» **Exercise**:
Each record below needs to be written out exactly as it appears.

» **Provided records**:
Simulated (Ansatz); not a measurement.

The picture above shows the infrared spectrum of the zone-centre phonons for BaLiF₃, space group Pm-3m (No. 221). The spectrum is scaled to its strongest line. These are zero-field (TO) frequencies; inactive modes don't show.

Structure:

» **Reply**:
Simulated (Ansatz); not a measurement.

The picture above shows the infrared spectrum of the zone-centre phonons for BaLiF₃, space group Pm-3m (No. 221). The spectrum is scaled to its strongest line. These are zero-field (TO) frequencies; inactive modes don't show.

Structure:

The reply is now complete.